● Requirement
Only one stretch of the listing below is wanted: every line from the first to the line containing "Orthographic view. Depth", set down exactly.

● Extracted material
_ _ _ _ _ _ _

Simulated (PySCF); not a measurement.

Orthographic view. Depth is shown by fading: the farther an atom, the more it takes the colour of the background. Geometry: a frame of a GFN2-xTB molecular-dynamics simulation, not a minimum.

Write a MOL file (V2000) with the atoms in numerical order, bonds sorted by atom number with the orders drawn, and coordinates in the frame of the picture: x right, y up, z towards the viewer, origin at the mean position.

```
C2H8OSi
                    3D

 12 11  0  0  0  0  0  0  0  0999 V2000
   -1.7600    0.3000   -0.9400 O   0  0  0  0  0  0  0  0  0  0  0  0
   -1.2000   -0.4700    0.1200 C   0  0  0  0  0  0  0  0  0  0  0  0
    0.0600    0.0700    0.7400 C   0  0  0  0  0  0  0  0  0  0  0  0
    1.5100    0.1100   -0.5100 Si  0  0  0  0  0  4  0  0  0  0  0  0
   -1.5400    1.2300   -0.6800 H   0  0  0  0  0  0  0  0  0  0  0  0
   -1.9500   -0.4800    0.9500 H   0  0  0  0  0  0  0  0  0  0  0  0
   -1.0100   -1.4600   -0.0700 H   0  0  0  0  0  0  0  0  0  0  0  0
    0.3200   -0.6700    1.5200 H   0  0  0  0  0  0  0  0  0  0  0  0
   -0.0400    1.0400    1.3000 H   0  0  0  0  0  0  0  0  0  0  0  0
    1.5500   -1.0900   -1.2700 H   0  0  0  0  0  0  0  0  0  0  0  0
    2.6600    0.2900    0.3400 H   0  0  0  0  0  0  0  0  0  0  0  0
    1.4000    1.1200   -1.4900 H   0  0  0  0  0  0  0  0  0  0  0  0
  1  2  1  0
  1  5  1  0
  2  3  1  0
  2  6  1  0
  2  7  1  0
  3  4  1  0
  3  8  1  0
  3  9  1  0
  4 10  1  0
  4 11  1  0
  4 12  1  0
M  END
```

_ _ _ _ _ _ _

● Problem solution
Simulated (PySCF); not a measurement.

Orthographic view. Depth is shown by fading: the farther an atom, the more it takes the colour of the background. Geometry: a frame of a GFN2-xTB molecular-dynamics simulation, not a minimum.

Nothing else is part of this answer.